#### Data
***

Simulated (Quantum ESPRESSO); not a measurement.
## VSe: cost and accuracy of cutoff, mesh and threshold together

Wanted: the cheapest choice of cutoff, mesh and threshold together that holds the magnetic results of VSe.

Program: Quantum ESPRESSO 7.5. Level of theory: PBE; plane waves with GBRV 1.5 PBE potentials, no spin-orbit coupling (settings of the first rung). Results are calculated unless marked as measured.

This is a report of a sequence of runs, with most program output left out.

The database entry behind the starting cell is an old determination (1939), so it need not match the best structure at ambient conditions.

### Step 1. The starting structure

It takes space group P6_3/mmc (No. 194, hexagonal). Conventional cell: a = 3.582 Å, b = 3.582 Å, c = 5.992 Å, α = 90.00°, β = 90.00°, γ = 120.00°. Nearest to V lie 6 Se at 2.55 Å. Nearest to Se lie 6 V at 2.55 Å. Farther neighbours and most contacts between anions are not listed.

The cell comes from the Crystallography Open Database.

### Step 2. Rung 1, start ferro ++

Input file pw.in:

***

#### Requirement
A word-for-word copy of the material above is required.

#### Your response
Simulated (Quantum ESPRESSO); not a measurement.
## VSe: cost and accuracy of cutoff, mesh and threshold together

Wanted: the cheapest choice of cutoff, mesh and threshold together that holds the magnetic results of VSe.

Program: Quantum ESPRESSO 7.5. Level of theory: PBE; plane waves with GBRV 1.5 PBE potentials, no spin-orbit coupling (settings of the first rung). Results are calculated unless marked as measured.

This is a report of a sequence of runs, with most program output left out.

The database entry behind the starting cell is an old determination (1939), so it need not match the best structure at ambient conditions.

### Step 1. The starting structure

It takes space group P6_3/mmc (No. 194, hexagonal). Conventional cell: a = 3.582 Å, b = 3.582 Å, c = 5.992 Å, α = 90.00°, β = 90.00°, γ = 120.00°. Nearest to V lie 6 Se at 2.55 Å. Nearest to Se lie 6 V at 2.55 Å. Farther neighbours and most contacts between anions are not listed.

The cell comes from the Crystallography Open Database.

### Step 2. Rung 1, start ferro ++

Input file pw.in:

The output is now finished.